## Action item
Word for word, transcribe the material below from its first line to the line with "Cell charge -0.1.", both included.

*** Source material ***

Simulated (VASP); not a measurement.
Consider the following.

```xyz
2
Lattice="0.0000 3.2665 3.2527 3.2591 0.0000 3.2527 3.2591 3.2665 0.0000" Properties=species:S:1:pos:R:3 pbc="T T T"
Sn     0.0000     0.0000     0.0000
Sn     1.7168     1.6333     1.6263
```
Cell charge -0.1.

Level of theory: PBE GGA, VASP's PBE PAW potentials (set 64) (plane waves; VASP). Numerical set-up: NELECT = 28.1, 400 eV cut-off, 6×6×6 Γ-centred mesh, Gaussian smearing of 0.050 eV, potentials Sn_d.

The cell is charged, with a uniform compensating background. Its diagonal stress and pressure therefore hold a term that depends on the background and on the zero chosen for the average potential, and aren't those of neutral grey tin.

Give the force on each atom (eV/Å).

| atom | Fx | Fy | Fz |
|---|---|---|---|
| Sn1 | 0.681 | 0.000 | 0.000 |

*** End of Source material ***

## Response
Simulated (VASP); not a measurement.
Consider the following.

```xyz
2
Lattice="0.0000 3.2665 3.2527 3.2591 0.0000 3.2527 3.2591 3.2665 0.0000" Properties=species:S:1:pos:R:3 pbc="T T T"
Sn     0.0000     0.0000     0.0000
Sn     1.7168     1.6333     1.6263
```
Cell charge -0.1.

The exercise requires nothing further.